- Given entries -
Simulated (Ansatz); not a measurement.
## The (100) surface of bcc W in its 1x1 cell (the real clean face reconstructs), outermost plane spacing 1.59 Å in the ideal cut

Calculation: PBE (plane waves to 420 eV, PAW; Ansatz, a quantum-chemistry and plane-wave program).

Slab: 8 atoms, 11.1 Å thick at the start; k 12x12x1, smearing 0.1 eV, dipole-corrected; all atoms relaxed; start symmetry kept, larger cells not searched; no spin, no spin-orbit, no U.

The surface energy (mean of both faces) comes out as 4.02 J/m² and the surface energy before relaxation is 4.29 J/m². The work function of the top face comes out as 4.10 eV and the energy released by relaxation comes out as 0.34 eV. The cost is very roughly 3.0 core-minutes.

- Brief -
Retype the listing from its first line onward, stopping after the line that contains "Slab: 8 atoms, 11.1" has been retyped in full.

- Task output -
Simulated (Ansatz); not a measurement.
## The (100) surface of bcc W in its 1x1 cell (the real clean face reconstructs), outermost plane spacing 1.59 Å in the ideal cut

Calculation: PBE (plane waves to 420 eV, PAW; Ansatz, a quantum-chemistry and plane-wave program).

Slab: 8 atoms, 11.1 Å thick at the start; k 12x12x1, smearing 0.1 eV, dipole-corrected; all atoms relaxed; start symmetry kept, larger cells not searched; no spin, no spin-orbit, no U.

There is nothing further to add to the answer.